» **Exercise**:
Reproduce the entries so that every line matches the original exactly.

(Information provided)
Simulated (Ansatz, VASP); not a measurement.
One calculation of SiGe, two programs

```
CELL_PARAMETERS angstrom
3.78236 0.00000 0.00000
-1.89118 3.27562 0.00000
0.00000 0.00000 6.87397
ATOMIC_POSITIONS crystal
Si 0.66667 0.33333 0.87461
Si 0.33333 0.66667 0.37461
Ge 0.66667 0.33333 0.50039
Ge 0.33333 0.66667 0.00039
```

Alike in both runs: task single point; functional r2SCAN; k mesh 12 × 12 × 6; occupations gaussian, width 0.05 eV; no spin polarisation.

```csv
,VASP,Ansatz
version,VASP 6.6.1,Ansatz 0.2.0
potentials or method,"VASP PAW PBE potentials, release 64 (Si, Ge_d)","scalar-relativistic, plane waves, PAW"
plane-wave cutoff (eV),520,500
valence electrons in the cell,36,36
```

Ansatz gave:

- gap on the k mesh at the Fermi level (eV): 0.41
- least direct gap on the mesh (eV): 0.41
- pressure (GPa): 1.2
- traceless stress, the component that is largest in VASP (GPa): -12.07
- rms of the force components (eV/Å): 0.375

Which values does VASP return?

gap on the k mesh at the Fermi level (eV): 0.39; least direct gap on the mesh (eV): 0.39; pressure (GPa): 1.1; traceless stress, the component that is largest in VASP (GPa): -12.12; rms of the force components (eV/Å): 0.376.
(End Information provided)

» **Response**:
Simulated (Ansatz, VASP); not a measurement.
One calculation of SiGe, two programs

```
CELL_PARAMETERS angstrom
3.78236 0.00000 0.00000
-1.89118 3.27562 0.00000
0.00000 0.00000 6.87397
ATOMIC_POSITIONS crystal
Si 0.66667 0.33333 0.87461
Si 0.33333 0.66667 0.37461
Ge 0.66667 0.33333 0.50039
Ge 0.33333 0.66667 0.00039
```

Alike in both runs: task single point; functional r2SCAN; k mesh 12 × 12 × 6; occupations gaussian, width 0.05 eV; no spin polarisation.

```csv
,VASP,Ansatz
version,VASP 6.6.1,Ansatz 0.2.0
potentials or method,"VASP PAW PBE potentials, release 64 (Si, Ge_d)","scalar-relativistic, plane waves, PAW"
plane-wave cutoff (eV),520,500
valence electrons in the cell,36,36
```

Ansatz gave:

- gap on the k mesh at the Fermi level (eV): 0.41
- least direct gap on the mesh (eV): 0.41
- pressure (GPa): 1.2
- traceless stress, the component that is largest in VASP (GPa): -12.07
- rms of the force components (eV/Å): 0.375

Which values does VASP return?

gap on the k mesh at the Fermi level (eV): 0.39; least direct gap on the mesh (eV): 0.39; pressure (GPa): 1.1; traceless stress, the component that is largest in VASP (GPa): -12.12; rms of the force components (eV/Å): 0.376.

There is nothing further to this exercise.